* Requirement
Every single entry below should be reproduced verbatim.

* Supplied material
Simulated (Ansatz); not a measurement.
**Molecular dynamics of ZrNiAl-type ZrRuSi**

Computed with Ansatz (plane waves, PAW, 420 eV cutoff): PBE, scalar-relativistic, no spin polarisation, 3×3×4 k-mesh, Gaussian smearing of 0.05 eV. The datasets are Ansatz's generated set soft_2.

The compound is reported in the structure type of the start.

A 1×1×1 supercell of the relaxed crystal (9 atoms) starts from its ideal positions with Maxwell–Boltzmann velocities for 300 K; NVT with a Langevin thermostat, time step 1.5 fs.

* Exercise result
Simulated (Ansatz); not a measurement.
**Molecular dynamics of ZrNiAl-type ZrRuSi**

Computed with Ansatz (plane waves, PAW, 420 eV cutoff): PBE, scalar-relativistic, no spin polarisation, 3×3×4 k-mesh, Gaussian smearing of 0.05 eV. The datasets are Ansatz's generated set soft_2.

The compound is reported in the structure type of the start.

A 1×1×1 supercell of the relaxed crystal (9 atoms) starts from its ideal positions with Maxwell–Boltzmann velocities for 300 K; NVT with a Langevin thermostat, time step 1.5 fs.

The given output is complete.